TASK ITEM
Only the lines below starting at the one that contains "Q: All from" and ending at the one that contains "Q: Next, the" are to be reproduced, exactly and with both ends kept.

==== PROVIDED DATA ====
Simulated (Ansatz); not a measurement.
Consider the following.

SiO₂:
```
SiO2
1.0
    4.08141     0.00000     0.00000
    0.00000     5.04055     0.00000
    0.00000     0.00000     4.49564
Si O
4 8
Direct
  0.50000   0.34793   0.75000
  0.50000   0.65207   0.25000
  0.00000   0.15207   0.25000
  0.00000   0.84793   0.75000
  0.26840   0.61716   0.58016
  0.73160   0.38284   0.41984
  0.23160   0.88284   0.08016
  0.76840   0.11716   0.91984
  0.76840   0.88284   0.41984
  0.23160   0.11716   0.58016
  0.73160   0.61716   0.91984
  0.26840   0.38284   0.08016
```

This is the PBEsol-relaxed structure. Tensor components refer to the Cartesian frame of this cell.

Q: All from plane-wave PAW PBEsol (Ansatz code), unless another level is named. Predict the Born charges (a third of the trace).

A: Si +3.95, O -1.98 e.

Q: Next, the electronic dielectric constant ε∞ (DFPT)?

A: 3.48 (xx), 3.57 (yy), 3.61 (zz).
====

TASK RESULT
Q: All from plane-wave PAW PBEsol (Ansatz code), unless another level is named. Predict the Born charges (a third of the trace).

A: Si +3.95, O -1.98 e.

Q: Next, the electronic dielectric constant ε∞ (DFPT)?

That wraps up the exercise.